[Start of Attachment]
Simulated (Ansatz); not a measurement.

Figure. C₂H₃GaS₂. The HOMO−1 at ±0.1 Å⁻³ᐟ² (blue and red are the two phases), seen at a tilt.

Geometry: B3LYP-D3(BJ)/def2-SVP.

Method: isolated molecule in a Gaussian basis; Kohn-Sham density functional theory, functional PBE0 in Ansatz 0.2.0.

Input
[End of Attachment]

> _Assignment_: Write out a verbatim copy of the data, beginning with its first line and ending with the line that contains "Method: isolated molecule".

> _Response_:
Simulated (Ansatz); not a measurement.

Figure. C₂H₃GaS₂. The HOMO−1 at ±0.1 Å⁻³ᐟ² (blue and red are the two phases), seen at a tilt.

Geometry: B3LYP-D3(BJ)/def2-SVP.

Method: isolated molecule in a Gaussian basis; Kohn-Sham density functional theory, functional PBE0 in Ansatz 0.2.0.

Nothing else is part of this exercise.